__EXCERPTED RECORDS__.
Segment Open

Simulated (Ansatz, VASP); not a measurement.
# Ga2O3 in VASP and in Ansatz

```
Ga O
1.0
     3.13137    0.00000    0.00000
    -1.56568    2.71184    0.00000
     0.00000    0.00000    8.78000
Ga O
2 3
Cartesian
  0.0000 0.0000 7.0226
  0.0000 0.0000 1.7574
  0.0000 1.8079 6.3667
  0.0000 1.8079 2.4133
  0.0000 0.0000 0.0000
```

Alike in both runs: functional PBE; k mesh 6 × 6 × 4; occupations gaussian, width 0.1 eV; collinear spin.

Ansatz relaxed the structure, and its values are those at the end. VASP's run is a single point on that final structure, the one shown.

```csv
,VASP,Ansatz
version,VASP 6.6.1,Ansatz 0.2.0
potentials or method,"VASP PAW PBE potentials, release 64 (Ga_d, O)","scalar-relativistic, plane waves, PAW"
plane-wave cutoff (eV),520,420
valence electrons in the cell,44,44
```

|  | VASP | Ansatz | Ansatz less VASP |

Segment Closed

__REQUIRED ACTION__. Could you return the complete listing, word for word?

__ANSWER BOX__.
Simulated (Ansatz, VASP); not a measurement.
# Ga2O3 in VASP and in Ansatz

```
Ga O
1.0
     3.13137    0.00000    0.00000
    -1.56568    2.71184    0.00000
     0.00000    0.00000    8.78000
Ga O
2 3
Cartesian
  0.0000 0.0000 7.0226
  0.0000 0.0000 1.7574
  0.0000 1.8079 6.3667
  0.0000 1.8079 2.4133
  0.0000 0.0000 0.0000
```

Alike in both runs: functional PBE; k mesh 6 × 6 × 4; occupations gaussian, width 0.1 eV; collinear spin.

Ansatz relaxed the structure, and its values are those at the end. VASP's run is a single point on that final structure, the one shown.

```csv
,VASP,Ansatz
version,VASP 6.6.1,Ansatz 0.2.0
potentials or method,"VASP PAW PBE potentials, release 64 (Ga_d, O)","scalar-relativistic, plane waves, PAW"
plane-wave cutoff (eV),520,420
valence electrons in the cell,44,44
```

|  | VASP | Ansatz | Ansatz less VASP |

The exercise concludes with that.